**SUPPLIED RECORDS**
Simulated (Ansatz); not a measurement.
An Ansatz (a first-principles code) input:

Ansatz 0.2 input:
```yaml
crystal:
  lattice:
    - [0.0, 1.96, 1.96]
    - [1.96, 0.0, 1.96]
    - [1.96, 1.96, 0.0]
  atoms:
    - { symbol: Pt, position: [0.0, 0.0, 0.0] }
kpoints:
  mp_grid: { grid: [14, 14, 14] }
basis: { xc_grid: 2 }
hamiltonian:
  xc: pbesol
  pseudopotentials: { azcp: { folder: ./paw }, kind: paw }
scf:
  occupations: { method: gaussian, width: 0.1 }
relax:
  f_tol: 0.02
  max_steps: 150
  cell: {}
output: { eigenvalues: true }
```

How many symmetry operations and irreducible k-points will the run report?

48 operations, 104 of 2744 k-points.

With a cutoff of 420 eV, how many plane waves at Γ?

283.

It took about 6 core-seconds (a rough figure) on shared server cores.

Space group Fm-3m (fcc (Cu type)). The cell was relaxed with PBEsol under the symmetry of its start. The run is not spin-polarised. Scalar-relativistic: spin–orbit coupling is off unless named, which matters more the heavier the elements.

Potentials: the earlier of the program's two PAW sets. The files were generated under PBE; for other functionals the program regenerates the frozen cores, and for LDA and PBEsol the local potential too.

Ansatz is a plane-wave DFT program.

**TASK ITEM**
All that is needed is the opening run of the data, given again exactly: please include every line from the first through the line with "Space group Fm-3m", both ends kept.

**RESULT**
Simulated (Ansatz); not a measurement.
An Ansatz (a first-principles code) input:

Ansatz 0.2 input:
```yaml
crystal:
  lattice:
    - [0.0, 1.96, 1.96]
    - [1.96, 0.0, 1.96]
    - [1.96, 1.96, 0.0]
  atoms:
    - { symbol: Pt, position: [0.0, 0.0, 0.0] }
kpoints:
  mp_grid: { grid: [14, 14, 14] }
basis: { xc_grid: 2 }
hamiltonian:
  xc: pbesol
  pseudopotentials: { azcp: { folder: ./paw }, kind: paw }
scf:
  occupations: { method: gaussian, width: 0.1 }
relax:
  f_tol: 0.02
  max_steps: 150
  cell: {}
output: { eigenvalues: true }
```

How many symmetry operations and irreducible k-points will the run report?

48 operations, 104 of 2744 k-points.

With a cutoff of 420 eV, how many plane waves at Γ?

283.

It took about 6 core-seconds (a rough figure) on shared server cores.

Space group Fm-3m (fcc (Cu type)). The cell was relaxed with PBEsol under the symmetry of its start. The run is not spin-polarised. Scalar-relativistic: spin–orbit coupling is off unless named, which matters more the heavier the elements.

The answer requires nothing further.